Would you please output the data exactly, omitting no line?

SUPPLIED INFORMATION below:
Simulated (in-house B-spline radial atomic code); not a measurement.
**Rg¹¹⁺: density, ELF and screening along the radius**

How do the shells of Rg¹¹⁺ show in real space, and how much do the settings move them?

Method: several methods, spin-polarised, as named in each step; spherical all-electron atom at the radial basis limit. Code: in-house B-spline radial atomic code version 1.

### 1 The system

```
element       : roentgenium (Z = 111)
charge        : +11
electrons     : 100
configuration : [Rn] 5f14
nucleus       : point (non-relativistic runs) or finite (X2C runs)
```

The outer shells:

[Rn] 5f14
End of SUPPLIED INFORMATION.

WRITTEN RESPONSE:
Simulated (in-house B-spline radial atomic code); not a measurement.
**Rg¹¹⁺: density, ELF and screening along the radius**

How do the shells of Rg¹¹⁺ show in real space, and how much do the settings move them?

Method: several methods, spin-polarised, as named in each step; spherical all-electron atom at the radial basis limit. Code: in-house B-spline radial atomic code version 1.

### 1 The system

```
element       : roentgenium (Z = 111)
charge        : +11
electrons     : 100
configuration : [Rn] 5f14
nucleus       : point (non-relativistic runs) or finite (X2C runs)
```

The outer shells:

[Rn] 5f14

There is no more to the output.